__ENTRIES SUPPLIED__.
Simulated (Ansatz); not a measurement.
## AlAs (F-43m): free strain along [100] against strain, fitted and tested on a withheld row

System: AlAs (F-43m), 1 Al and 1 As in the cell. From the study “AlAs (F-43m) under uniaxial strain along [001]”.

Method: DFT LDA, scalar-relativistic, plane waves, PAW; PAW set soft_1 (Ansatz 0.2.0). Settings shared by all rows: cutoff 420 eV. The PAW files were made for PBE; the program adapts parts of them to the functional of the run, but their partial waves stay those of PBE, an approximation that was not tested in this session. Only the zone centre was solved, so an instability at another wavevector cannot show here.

__ASSIGNED TASK__. When you answer, retype all of the material exactly as it appears above.

__REPLY__.
Simulated (Ansatz); not a measurement.
## AlAs (F-43m): free strain along [100] against strain, fitted and tested on a withheld row

System: AlAs (F-43m), 1 Al and 1 As in the cell. From the study “AlAs (F-43m) under uniaxial strain along [001]”.

Method: DFT LDA, scalar-relativistic, plane waves, PAW; PAW set soft_1 (Ansatz 0.2.0). Settings shared by all rows: cutoff 420 eV. The PAW files were made for PBE; the program adapts parts of them to the functional of the run, but their partial waves stay those of PBE, an approximation that was not tested in this session. Only the zone centre was solved, so an instability at another wavevector cannot show here.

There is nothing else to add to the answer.